MATERIAL SUPPLIED: Begin

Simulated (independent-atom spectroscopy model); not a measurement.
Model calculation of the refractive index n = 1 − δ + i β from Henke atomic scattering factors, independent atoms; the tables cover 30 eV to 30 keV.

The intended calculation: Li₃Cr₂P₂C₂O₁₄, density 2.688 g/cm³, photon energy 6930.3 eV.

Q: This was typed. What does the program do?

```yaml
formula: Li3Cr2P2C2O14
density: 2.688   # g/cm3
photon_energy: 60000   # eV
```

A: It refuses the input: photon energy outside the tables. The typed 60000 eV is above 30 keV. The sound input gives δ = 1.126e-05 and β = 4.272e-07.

MATERIAL SUPPLIED: End

*EXERCISE*. All that belongs in the answer is an exact copy of the lines from the start of the records above through the line with "Model calculation of".

*ANSWER BOX*.
Simulated (independent-atom spectroscopy model); not a measurement.
Model calculation of the refractive index n = 1 − δ + i β from Henke atomic scattering factors, independent atoms; the tables cover 30 eV to 30 keV.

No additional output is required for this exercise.